§ §
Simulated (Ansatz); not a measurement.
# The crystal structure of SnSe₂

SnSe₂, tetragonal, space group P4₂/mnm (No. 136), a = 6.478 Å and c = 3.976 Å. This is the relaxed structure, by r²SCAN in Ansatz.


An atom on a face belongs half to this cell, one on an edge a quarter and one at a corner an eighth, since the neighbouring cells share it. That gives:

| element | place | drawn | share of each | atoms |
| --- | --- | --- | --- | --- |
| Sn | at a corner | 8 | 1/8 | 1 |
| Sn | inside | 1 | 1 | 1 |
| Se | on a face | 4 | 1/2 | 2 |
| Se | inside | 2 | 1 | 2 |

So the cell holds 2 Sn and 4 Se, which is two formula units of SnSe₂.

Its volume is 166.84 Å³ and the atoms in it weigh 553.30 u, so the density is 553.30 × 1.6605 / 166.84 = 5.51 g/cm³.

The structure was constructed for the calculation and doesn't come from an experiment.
§ §

Brief: Everything above from the line containing "SnSe₂, tetragonal, space" through the line containing "inside | 2 | 1 | 2 |" must be copied exactly. Nothing outside that range belongs in the answer.

Exercise result:
SnSe₂, tetragonal, space group P4₂/mnm (No. 136), a = 6.478 Å and c = 3.976 Å. This is the relaxed structure, by r²SCAN in Ansatz.


An atom on a face belongs half to this cell, one on an edge a quarter and one at a corner an eighth, since the neighbouring cells share it. That gives:

| element | place | drawn | share of each | atoms |
| --- | --- | --- | --- | --- |
| Sn | at a corner | 8 | 1/8 | 1 |
| Sn | inside | 1 | 1 | 1 |
| Se | on a face | 4 | 1/2 | 2 |
| Se | inside | 2 | 1 | 2 |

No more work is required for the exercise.